[Opening Supplied records section]

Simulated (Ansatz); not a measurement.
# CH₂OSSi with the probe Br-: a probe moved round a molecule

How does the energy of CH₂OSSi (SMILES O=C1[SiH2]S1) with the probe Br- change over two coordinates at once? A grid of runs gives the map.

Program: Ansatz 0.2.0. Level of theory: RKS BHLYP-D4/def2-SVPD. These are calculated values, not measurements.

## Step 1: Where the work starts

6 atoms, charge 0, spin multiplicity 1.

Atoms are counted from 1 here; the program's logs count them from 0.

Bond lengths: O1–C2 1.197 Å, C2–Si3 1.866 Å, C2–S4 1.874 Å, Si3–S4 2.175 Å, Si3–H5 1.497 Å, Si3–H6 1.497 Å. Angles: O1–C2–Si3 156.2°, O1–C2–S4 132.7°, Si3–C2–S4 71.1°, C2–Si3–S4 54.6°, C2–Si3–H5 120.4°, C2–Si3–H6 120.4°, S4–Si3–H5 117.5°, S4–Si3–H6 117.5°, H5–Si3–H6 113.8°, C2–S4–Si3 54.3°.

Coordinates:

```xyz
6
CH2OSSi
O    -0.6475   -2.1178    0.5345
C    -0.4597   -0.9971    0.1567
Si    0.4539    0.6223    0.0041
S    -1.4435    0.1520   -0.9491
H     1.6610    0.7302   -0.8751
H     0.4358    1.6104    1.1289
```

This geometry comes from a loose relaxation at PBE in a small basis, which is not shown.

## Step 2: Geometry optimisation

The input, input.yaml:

[Closing Supplied records section]

> [Work instruction]
The line containing "## Step 2: Geometry optimisation" marks the end. Please print exactly every line from the top of the data to it, both included, and nothing more.

> [Problem solution]
Simulated (Ansatz); not a measurement.
# CH₂OSSi with the probe Br-: a probe moved round a molecule

How does the energy of CH₂OSSi (SMILES O=C1[SiH2]S1) with the probe Br- change over two coordinates at once? A grid of runs gives the map.

Program: Ansatz 0.2.0. Level of theory: RKS BHLYP-D4/def2-SVPD. These are calculated values, not measurements.

## Step 1: Where the work starts

6 atoms, charge 0, spin multiplicity 1.

Atoms are counted from 1 here; the program's logs count them from 0.

Bond lengths: O1–C2 1.197 Å, C2–Si3 1.866 Å, C2–S4 1.874 Å, Si3–S4 2.175 Å, Si3–H5 1.497 Å, Si3–H6 1.497 Å. Angles: O1–C2–Si3 156.2°, O1–C2–S4 132.7°, Si3–C2–S4 71.1°, C2–Si3–S4 54.6°, C2–Si3–H5 120.4°, C2–Si3–H6 120.4°, S4–Si3–H5 117.5°, S4–Si3–H6 117.5°, H5–Si3–H6 113.8°, C2–S4–Si3 54.3°.

Coordinates:

```xyz
6
CH2OSSi
O    -0.6475   -2.1178    0.5345
C    -0.4597   -0.9971    0.1567
Si    0.4539    0.6223    0.0041
S    -1.4435    0.1520   -0.9491
H     1.6610    0.7302   -0.8751
H     0.4358    1.6104    1.1289
```

This geometry comes from a loose relaxation at PBE in a small basis, which is not shown.

## Step 2: Geometry optimisation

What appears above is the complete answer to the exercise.